§ **Required action**
In exact form, please repeat the records from their opening line down to the line with "Method: plane-wave DFT, PBE-D3(BJ), Ansatz", including that line.

§ **Data section**
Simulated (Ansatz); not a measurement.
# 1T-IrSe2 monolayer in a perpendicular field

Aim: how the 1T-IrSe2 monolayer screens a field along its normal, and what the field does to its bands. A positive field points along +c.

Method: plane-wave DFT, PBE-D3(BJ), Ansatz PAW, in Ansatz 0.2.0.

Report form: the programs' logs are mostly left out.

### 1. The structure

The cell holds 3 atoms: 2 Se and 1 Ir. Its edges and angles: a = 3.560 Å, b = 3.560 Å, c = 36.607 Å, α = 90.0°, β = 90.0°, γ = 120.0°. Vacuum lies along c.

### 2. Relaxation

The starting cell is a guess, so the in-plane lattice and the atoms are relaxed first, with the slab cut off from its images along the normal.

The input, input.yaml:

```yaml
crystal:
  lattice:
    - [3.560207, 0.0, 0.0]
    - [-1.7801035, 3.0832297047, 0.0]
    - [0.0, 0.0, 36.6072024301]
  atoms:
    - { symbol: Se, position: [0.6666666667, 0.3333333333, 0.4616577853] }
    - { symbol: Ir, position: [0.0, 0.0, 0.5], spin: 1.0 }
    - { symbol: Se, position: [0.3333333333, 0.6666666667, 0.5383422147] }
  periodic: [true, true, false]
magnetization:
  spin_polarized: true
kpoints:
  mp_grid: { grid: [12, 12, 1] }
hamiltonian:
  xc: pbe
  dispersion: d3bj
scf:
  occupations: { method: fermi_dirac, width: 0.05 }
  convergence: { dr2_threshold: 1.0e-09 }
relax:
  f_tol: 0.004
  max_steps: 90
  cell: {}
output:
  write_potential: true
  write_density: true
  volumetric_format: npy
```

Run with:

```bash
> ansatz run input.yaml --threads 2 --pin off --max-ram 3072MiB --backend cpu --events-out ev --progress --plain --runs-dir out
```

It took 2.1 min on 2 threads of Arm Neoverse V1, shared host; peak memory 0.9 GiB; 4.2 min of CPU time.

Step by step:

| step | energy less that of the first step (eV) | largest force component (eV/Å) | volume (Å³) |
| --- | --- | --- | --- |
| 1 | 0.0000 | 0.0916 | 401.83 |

§ **Answer area**
Simulated (Ansatz); not a measurement.
# 1T-IrSe2 monolayer in a perpendicular field

Aim: how the 1T-IrSe2 monolayer screens a field along its normal, and what the field does to its bands. A positive field points along +c.

Method: plane-wave DFT, PBE-D3(BJ), Ansatz PAW, in Ansatz 0.2.0.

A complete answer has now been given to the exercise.